▸ ASSIGNED TASK
What is needed here is every record, retyped without any change.

▸ GIVEN DATA
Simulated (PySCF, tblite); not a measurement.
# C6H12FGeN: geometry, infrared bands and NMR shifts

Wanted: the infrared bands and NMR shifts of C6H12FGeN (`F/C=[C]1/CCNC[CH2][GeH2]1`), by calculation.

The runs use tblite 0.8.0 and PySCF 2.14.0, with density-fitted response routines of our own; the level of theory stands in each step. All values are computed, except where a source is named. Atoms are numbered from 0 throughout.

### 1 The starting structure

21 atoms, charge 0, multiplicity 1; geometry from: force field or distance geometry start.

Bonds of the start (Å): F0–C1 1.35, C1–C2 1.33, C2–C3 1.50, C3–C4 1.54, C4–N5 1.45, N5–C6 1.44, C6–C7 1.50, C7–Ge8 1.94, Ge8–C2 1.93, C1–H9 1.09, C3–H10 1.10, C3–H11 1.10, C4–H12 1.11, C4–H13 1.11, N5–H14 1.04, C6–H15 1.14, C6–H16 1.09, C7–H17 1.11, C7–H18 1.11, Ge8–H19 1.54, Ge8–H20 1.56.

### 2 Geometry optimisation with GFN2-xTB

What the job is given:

▸ ANSWER BOX
Simulated (PySCF, tblite); not a measurement.
# C6H12FGeN: geometry, infrared bands and NMR shifts

Wanted: the infrared bands and NMR shifts of C6H12FGeN (`F/C=[C]1/CCNC[CH2][GeH2]1`), by calculation.

The runs use tblite 0.8.0 and PySCF 2.14.0, with density-fitted response routines of our own; the level of theory stands in each step. All values are computed, except where a source is named. Atoms are numbered from 0 throughout.

### 1 The starting structure

21 atoms, charge 0, multiplicity 1; geometry from: force field or distance geometry start.

Bonds of the start (Å): F0–C1 1.35, C1–C2 1.33, C2–C3 1.50, C3–C4 1.54, C4–N5 1.45, N5–C6 1.44, C6–C7 1.50, C7–Ge8 1.94, Ge8–C2 1.93, C1–H9 1.09, C3–H10 1.10, C3–H11 1.10, C4–H12 1.11, C4–H13 1.11, N5–H14 1.04, C6–H15 1.14, C6–H16 1.09, C7–H17 1.11, C7–H18 1.11, Ge8–H19 1.54, Ge8–H20 1.56.

### 2 Geometry optimisation with GFN2-xTB

What the job is given:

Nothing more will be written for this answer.